_SUPPLIED INFORMATION:_
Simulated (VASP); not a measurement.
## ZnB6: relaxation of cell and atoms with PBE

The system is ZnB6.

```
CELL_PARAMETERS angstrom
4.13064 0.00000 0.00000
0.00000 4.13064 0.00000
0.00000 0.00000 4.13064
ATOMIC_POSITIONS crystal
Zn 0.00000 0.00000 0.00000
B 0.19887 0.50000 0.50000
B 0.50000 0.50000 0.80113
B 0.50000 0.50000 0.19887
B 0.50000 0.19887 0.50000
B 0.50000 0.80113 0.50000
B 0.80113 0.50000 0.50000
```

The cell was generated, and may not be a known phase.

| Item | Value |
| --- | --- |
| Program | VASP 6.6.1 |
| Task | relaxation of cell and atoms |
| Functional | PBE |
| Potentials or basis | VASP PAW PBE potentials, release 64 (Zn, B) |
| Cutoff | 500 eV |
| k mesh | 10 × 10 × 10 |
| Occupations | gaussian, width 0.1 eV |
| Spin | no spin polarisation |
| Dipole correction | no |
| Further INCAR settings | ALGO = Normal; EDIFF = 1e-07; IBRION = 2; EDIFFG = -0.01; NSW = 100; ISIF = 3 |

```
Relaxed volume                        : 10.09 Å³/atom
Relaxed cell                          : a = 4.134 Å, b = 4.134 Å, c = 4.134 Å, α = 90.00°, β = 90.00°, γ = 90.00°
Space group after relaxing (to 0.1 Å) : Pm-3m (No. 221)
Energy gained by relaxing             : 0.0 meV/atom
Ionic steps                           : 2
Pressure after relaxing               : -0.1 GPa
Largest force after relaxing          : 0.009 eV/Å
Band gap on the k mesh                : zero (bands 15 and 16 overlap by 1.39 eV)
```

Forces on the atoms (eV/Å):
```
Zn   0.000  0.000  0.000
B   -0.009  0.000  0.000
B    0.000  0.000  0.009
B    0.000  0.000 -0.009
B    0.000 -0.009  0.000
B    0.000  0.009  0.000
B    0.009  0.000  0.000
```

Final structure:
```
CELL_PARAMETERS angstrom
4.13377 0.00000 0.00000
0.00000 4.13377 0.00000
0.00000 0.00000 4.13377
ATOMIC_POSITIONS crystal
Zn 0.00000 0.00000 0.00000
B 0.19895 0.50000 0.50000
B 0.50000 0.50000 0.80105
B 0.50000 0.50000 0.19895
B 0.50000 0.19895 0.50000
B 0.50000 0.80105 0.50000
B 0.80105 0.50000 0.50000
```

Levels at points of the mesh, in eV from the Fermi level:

_WORK INSTRUCTION:_ What is needed is an exact repetition of the lines from the first line of the records through the line containing "correction | no |", both ends included, and nothing more.

_ANSWER SECTION:_
Simulated (VASP); not a measurement.
## ZnB6: relaxation of cell and atoms with PBE

The system is ZnB6.

```
CELL_PARAMETERS angstrom
4.13064 0.00000 0.00000
0.00000 4.13064 0.00000
0.00000 0.00000 4.13064
ATOMIC_POSITIONS crystal
Zn 0.00000 0.00000 0.00000
B 0.19887 0.50000 0.50000
B 0.50000 0.50000 0.80113
B 0.50000 0.50000 0.19887
B 0.50000 0.19887 0.50000
B 0.50000 0.80113 0.50000
B 0.80113 0.50000 0.50000
```

The cell was generated, and may not be a known phase.

| Item | Value |
| --- | --- |
| Program | VASP 6.6.1 |
| Task | relaxation of cell and atoms |
| Functional | PBE |
| Potentials or basis | VASP PAW PBE potentials, release 64 (Zn, B) |
| Cutoff | 500 eV |
| k mesh | 10 × 10 × 10 |
| Occupations | gaussian, width 0.1 eV |
| Spin | no spin polarisation |
| Dipole correction | no |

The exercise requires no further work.